── Given entries

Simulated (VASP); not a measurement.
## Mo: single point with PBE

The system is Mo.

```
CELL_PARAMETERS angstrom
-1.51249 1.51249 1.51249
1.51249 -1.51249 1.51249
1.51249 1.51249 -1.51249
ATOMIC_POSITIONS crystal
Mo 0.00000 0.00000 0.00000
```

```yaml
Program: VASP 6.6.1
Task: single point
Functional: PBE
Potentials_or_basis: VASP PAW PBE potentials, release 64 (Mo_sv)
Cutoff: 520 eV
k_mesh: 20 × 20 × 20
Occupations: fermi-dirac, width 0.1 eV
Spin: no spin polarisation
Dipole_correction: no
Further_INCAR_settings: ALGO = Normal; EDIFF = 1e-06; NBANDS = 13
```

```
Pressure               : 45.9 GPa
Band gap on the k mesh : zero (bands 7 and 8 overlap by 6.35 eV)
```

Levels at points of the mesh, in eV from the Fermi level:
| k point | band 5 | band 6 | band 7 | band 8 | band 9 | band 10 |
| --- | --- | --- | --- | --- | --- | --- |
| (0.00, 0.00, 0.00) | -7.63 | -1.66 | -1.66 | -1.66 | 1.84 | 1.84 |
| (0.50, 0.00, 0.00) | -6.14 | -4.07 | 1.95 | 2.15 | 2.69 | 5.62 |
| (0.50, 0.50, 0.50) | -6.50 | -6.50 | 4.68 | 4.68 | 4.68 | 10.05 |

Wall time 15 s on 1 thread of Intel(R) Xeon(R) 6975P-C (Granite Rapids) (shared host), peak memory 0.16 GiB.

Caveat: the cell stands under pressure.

────

Work task = In the data above, which lines lie between the line with "## Mo: single point with PBE" and the line with "Wall time 15", inclusive? Print those lines exactly and nothing else.

Solution =
## Mo: single point with PBE

The system is Mo.

```
CELL_PARAMETERS angstrom
-1.51249 1.51249 1.51249
1.51249 -1.51249 1.51249
1.51249 1.51249 -1.51249
ATOMIC_POSITIONS crystal
Mo 0.00000 0.00000 0.00000
```

```yaml
Program: VASP 6.6.1
Task: single point
Functional: PBE
Potentials_or_basis: VASP PAW PBE potentials, release 64 (Mo_sv)
Cutoff: 520 eV
k_mesh: 20 × 20 × 20
Occupations: fermi-dirac, width 0.1 eV
Spin: no spin polarisation
Dipole_correction: no
Further_INCAR_settings: ALGO = Normal; EDIFF = 1e-06; NBANDS = 13
```

```
Pressure               : 45.9 GPa
Band gap on the k mesh : zero (bands 7 and 8 overlap by 6.35 eV)
```

Levels at points of the mesh, in eV from the Fermi level:
| k point | band 5 | band 6 | band 7 | band 8 | band 9 | band 10 |
| --- | --- | --- | --- | --- | --- | --- |
| (0.00, 0.00, 0.00) | -7.63 | -1.66 | -1.66 | -1.66 | 1.84 | 1.84 |
| (0.50, 0.00, 0.00) | -6.14 | -4.07 | 1.95 | 2.15 | 2.69 | 5.62 |
| (0.50, 0.50, 0.50) | -6.50 | -6.50 | 4.68 | 4.68 | 4.68 | 10.05 |

Wall time 15 s on 1 thread of Intel(R) Xeon(R) 6975P-C (Granite Rapids) (shared host), peak memory 0.16 GiB.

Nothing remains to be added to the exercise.